Source data ::
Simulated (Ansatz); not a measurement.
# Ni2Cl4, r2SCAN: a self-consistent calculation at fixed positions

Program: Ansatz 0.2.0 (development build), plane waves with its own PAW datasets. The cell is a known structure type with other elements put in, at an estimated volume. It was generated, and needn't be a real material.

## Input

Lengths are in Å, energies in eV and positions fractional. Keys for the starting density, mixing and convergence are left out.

Work item ::
Write the material out again in full, leaving no line out.

Answer space ::
Simulated (Ansatz); not a measurement.
# Ni2Cl4, r2SCAN: a self-consistent calculation at fixed positions

Program: Ansatz 0.2.0 (development build), plane waves with its own PAW datasets. The cell is a known structure type with other elements put in, at an estimated volume. It was generated, and needn't be a real material.

## Input

Lengths are in Å, energies in eV and positions fractional. Keys for the starting density, mixing and convergence are left out.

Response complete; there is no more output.